■ ASSIGNED TASK ■
For the entries below, print exactly the lines between the line holding "-10.5 | 2.73 |" and the line holding "-6.28 | 11.2 |", inclusive, and nothing else.

■ EXTRACTED DATA ■
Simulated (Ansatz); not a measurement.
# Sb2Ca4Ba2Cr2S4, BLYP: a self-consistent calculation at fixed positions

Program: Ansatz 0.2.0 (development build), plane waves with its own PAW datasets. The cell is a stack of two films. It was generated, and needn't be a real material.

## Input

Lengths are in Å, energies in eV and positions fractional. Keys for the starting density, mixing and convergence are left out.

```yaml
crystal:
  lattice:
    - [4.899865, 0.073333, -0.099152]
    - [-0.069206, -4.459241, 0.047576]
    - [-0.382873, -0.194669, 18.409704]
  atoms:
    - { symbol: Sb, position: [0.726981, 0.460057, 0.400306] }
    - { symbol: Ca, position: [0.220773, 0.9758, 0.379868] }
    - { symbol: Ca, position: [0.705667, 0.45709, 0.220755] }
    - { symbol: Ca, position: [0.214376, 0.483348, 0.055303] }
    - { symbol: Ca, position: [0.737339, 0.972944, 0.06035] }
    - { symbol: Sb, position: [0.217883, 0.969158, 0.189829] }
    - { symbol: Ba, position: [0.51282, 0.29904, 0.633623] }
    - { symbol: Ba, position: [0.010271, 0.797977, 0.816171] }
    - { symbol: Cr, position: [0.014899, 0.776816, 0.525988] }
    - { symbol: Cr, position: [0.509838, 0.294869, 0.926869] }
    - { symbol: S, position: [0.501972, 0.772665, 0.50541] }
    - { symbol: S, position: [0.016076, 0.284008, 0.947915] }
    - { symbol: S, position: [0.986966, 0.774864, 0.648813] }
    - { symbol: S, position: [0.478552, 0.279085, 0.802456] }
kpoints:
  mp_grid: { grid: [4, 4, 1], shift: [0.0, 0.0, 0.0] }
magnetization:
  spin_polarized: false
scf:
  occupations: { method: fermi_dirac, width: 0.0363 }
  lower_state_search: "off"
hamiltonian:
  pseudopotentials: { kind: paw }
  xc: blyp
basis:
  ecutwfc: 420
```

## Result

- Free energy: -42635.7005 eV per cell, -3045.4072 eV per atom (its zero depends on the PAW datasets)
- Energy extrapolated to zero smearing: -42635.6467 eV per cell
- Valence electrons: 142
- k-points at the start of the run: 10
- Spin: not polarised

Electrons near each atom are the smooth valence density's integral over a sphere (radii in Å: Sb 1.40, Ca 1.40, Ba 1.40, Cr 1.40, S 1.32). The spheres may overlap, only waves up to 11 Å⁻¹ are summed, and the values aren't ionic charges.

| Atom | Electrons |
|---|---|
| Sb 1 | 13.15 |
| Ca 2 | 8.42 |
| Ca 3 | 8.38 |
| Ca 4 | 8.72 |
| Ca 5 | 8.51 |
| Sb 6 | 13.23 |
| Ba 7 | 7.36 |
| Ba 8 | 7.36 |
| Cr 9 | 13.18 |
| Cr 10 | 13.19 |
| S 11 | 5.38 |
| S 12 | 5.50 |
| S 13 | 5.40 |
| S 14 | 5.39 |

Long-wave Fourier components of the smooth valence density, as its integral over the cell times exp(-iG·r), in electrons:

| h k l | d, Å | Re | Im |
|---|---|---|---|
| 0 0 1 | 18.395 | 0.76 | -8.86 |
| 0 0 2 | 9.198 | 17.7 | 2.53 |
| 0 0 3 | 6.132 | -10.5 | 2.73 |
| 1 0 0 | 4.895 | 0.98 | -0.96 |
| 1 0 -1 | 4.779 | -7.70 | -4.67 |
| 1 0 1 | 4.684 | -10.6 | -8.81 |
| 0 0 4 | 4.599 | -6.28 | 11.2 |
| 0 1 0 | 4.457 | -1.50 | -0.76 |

■ RESULT ■
| 0 0 3 | 6.132 | -10.5 | 2.73 |
| 1 0 0 | 4.895 | 0.98 | -0.96 |
| 1 0 -1 | 4.779 | -7.70 | -4.67 |
| 1 0 1 | 4.684 | -10.6 | -8.81 |
| 0 0 4 | 4.599 | -6.28 | 11.2 |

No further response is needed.